**Dataset entries:**
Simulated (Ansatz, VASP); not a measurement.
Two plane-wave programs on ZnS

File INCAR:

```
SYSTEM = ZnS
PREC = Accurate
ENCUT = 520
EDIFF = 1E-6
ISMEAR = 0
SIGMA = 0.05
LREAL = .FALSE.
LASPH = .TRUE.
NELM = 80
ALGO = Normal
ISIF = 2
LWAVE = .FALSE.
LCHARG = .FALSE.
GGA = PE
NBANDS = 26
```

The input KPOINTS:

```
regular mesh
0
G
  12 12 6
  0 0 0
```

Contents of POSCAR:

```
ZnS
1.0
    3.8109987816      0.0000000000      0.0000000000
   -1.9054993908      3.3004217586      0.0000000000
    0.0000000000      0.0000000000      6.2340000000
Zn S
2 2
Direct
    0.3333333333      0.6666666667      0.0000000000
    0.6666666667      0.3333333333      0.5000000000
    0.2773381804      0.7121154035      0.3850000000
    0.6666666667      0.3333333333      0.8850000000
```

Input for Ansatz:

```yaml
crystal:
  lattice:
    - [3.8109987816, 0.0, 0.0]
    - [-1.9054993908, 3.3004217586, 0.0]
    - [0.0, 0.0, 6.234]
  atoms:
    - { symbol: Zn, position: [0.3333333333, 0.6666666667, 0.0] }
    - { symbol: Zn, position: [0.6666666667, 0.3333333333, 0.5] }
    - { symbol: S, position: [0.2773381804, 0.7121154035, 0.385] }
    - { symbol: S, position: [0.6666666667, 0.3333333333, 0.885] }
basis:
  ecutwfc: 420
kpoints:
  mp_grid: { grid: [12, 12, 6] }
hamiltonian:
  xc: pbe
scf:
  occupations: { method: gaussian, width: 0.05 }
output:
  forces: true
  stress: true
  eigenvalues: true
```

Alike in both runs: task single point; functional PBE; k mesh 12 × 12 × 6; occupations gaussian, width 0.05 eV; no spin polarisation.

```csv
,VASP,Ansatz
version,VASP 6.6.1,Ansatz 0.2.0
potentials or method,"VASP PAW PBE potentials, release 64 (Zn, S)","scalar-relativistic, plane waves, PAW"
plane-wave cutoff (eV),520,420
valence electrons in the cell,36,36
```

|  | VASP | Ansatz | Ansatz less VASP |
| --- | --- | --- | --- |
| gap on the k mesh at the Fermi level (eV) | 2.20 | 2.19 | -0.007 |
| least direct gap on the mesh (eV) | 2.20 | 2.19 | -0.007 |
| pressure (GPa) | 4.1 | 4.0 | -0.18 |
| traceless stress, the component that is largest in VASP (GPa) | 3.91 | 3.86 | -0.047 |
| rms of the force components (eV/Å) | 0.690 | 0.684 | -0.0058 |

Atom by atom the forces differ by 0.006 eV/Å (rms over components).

**Requirement:** Copy only the entries from the first line to the line with "0.684 | -0.0058 |", each exactly as it appears.

**Your solution:**
Simulated (Ansatz, VASP); not a measurement.
Two plane-wave programs on ZnS

File INCAR:

```
SYSTEM = ZnS
PREC = Accurate
ENCUT = 520
EDIFF = 1E-6
ISMEAR = 0
SIGMA = 0.05
LREAL = .FALSE.
LASPH = .TRUE.
NELM = 80
ALGO = Normal
ISIF = 2
LWAVE = .FALSE.
LCHARG = .FALSE.
GGA = PE
NBANDS = 26
```

The input KPOINTS:

```
regular mesh
0
G
  12 12 6
  0 0 0
```

Contents of POSCAR:

```
ZnS
1.0
    3.8109987816      0.0000000000      0.0000000000
   -1.9054993908      3.3004217586      0.0000000000
    0.0000000000      0.0000000000      6.2340000000
Zn S
2 2
Direct
    0.3333333333      0.6666666667      0.0000000000
    0.6666666667      0.3333333333      0.5000000000
    0.2773381804      0.7121154035      0.3850000000
    0.6666666667      0.3333333333      0.8850000000
```

Input for Ansatz:

```yaml
crystal:
  lattice:
    - [3.8109987816, 0.0, 0.0]
    - [-1.9054993908, 3.3004217586, 0.0]
    - [0.0, 0.0, 6.234]
  atoms:
    - { symbol: Zn, position: [0.3333333333, 0.6666666667, 0.0] }
    - { symbol: Zn, position: [0.6666666667, 0.3333333333, 0.5] }
    - { symbol: S, position: [0.2773381804, 0.7121154035, 0.385] }
    - { symbol: S, position: [0.6666666667, 0.3333333333, 0.885] }
basis:
  ecutwfc: 420
kpoints:
  mp_grid: { grid: [12, 12, 6] }
hamiltonian:
  xc: pbe
scf:
  occupations: { method: gaussian, width: 0.05 }
output:
  forces: true
  stress: true
  eigenvalues: true
```

Alike in both runs: task single point; functional PBE; k mesh 12 × 12 × 6; occupations gaussian, width 0.05 eV; no spin polarisation.

```csv
,VASP,Ansatz
version,VASP 6.6.1,Ansatz 0.2.0
potentials or method,"VASP PAW PBE potentials, release 64 (Zn, S)","scalar-relativistic, plane waves, PAW"
plane-wave cutoff (eV),520,420
valence electrons in the cell,36,36
```

|  | VASP | Ansatz | Ansatz less VASP |
| --- | --- | --- | --- |
| gap on the k mesh at the Fermi level (eV) | 2.20 | 2.19 | -0.007 |
| least direct gap on the mesh (eV) | 2.20 | 2.19 | -0.007 |
| pressure (GPa) | 4.1 | 4.0 | -0.18 |
| traceless stress, the component that is largest in VASP (GPa) | 3.91 | 3.86 | -0.047 |
| rms of the force components (eV/Å) | 0.690 | 0.684 | -0.0058 |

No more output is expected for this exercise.